Records shown below:
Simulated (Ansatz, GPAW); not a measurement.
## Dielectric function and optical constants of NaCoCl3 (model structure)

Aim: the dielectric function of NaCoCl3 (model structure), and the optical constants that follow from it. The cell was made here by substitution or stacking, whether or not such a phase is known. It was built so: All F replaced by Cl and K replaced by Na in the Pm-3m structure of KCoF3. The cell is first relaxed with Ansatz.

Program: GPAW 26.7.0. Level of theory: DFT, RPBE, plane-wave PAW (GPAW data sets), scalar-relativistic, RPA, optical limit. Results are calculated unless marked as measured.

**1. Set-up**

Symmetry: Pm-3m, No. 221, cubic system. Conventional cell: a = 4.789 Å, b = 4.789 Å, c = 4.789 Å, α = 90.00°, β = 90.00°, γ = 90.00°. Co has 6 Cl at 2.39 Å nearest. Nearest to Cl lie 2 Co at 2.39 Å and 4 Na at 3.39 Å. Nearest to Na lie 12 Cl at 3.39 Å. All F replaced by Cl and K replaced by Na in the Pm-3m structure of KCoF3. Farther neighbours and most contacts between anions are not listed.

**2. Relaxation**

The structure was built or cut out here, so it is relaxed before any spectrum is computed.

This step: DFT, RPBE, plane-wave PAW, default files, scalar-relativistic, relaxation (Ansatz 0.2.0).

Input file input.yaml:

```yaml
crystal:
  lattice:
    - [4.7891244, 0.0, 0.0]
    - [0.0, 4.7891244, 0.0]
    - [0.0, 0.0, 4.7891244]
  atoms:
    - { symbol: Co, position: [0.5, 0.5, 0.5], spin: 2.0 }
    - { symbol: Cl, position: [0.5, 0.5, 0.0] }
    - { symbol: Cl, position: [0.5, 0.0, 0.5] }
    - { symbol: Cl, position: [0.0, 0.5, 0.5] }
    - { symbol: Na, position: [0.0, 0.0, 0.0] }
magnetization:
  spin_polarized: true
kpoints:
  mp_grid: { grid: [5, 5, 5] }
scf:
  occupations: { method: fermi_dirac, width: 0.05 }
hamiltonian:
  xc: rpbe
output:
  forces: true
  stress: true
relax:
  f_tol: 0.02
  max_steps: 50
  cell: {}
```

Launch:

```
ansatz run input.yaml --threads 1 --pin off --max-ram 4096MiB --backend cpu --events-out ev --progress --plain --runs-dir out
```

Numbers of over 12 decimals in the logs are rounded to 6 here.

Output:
End of Records shown.

— Work item —
When you reach the line containing "This step: DFT, RPBE, plane-wave" in the data above, start copying exactly, and stop after the line containing "Numbers of over".

— Task result —
This step: DFT, RPBE, plane-wave PAW, default files, scalar-relativistic, relaxation (Ansatz 0.2.0).

Input file input.yaml:

```yaml
crystal:
  lattice:
    - [4.7891244, 0.0, 0.0]
    - [0.0, 4.7891244, 0.0]
    - [0.0, 0.0, 4.7891244]
  atoms:
    - { symbol: Co, position: [0.5, 0.5, 0.5], spin: 2.0 }
    - { symbol: Cl, position: [0.5, 0.5, 0.0] }
    - { symbol: Cl, position: [0.5, 0.0, 0.5] }
    - { symbol: Cl, position: [0.0, 0.5, 0.5] }
    - { symbol: Na, position: [0.0, 0.0, 0.0] }
magnetization:
  spin_polarized: true
kpoints:
  mp_grid: { grid: [5, 5, 5] }
scf:
  occupations: { method: fermi_dirac, width: 0.05 }
hamiltonian:
  xc: rpbe
output:
  forces: true
  stress: true
relax:
  f_tol: 0.02
  max_steps: 50
  cell: {}
```

Launch:

```
ansatz run input.yaml --threads 1 --pin off --max-ram 4096MiB --backend cpu --events-out ev --progress --plain --runs-dir out
```

Numbers of over 12 decimals in the logs are rounded to 6 here.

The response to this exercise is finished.